ASSIGNMENT: Only the lines from the start of the data through the one containing "Aim: the bands" belong in your answer; return them exactly.

[Opening DATA UNDER STUDY section]

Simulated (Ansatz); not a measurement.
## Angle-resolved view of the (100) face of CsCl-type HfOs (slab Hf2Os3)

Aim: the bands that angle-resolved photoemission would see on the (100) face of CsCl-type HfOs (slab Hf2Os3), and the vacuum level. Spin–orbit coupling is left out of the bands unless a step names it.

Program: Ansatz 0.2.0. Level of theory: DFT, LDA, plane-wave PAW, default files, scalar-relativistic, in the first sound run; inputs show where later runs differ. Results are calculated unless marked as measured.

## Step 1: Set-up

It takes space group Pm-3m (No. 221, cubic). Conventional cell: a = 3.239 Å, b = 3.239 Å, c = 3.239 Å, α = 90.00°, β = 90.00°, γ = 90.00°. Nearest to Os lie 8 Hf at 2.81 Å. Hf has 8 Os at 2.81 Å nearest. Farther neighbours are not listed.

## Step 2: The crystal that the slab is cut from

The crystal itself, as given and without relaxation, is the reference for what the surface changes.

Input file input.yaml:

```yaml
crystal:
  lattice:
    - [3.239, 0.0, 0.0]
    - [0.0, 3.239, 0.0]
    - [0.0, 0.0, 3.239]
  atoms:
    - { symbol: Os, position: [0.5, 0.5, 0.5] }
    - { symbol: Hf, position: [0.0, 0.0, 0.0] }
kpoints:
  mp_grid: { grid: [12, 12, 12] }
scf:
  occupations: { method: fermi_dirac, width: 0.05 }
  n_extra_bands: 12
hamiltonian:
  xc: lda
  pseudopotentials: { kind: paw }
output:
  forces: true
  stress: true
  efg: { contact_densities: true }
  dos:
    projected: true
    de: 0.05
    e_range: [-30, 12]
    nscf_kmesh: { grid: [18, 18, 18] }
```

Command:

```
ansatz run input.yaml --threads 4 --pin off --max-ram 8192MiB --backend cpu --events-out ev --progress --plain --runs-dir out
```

[Closing DATA UNDER STUDY section]

WRITTEN SOLUTION:
Simulated (Ansatz); not a measurement.
## Angle-resolved view of the (100) face of CsCl-type HfOs (slab Hf2Os3)

Aim: the bands that angle-resolved photoemission would see on the (100) face of CsCl-type HfOs (slab Hf2Os3), and the vacuum level. Spin–orbit coupling is left out of the bands unless a step names it.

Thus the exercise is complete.